→ RECORDED DATA
>>>
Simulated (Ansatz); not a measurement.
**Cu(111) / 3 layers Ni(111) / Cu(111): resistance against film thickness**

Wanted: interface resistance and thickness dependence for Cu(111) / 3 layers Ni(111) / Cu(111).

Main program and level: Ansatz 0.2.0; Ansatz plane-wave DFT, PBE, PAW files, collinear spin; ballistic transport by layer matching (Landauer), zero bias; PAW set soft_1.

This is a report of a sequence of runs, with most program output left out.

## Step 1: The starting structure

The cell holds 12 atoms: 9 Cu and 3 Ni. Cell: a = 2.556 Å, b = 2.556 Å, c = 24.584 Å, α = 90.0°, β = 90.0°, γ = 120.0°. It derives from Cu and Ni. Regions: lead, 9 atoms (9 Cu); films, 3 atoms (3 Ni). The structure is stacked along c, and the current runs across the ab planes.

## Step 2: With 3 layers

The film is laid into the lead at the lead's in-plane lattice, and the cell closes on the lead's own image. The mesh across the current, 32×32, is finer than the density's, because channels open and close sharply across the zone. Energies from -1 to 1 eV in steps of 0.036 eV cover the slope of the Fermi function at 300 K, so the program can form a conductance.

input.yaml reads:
<<<

→ REQUIREMENT
Give back the full listing exactly as it stands above.

→ YOUR RESPONSE
Simulated (Ansatz); not a measurement.
**Cu(111) / 3 layers Ni(111) / Cu(111): resistance against film thickness**

Wanted: interface resistance and thickness dependence for Cu(111) / 3 layers Ni(111) / Cu(111).

Main program and level: Ansatz 0.2.0; Ansatz plane-wave DFT, PBE, PAW files, collinear spin; ballistic transport by layer matching (Landauer), zero bias; PAW set soft_1.

This is a report of a sequence of runs, with most program output left out.

## Step 1: The starting structure

The cell holds 12 atoms: 9 Cu and 3 Ni. Cell: a = 2.556 Å, b = 2.556 Å, c = 24.584 Å, α = 90.0°, β = 90.0°, γ = 120.0°. It derives from Cu and Ni. Regions: lead, 9 atoms (9 Cu); films, 3 atoms (3 Ni). The structure is stacked along c, and the current runs across the ab planes.

## Step 2: With 3 layers

The film is laid into the lead at the lead's in-plane lattice, and the cell closes on the lead's own image. The mesh across the current, 32×32, is finer than the density's, because channels open and close sharply across the zone. Energies from -1 to 1 eV in steps of 0.036 eV cover the slope of the Fermi function at 300 K, so the program can form a conductance.

input.yaml reads:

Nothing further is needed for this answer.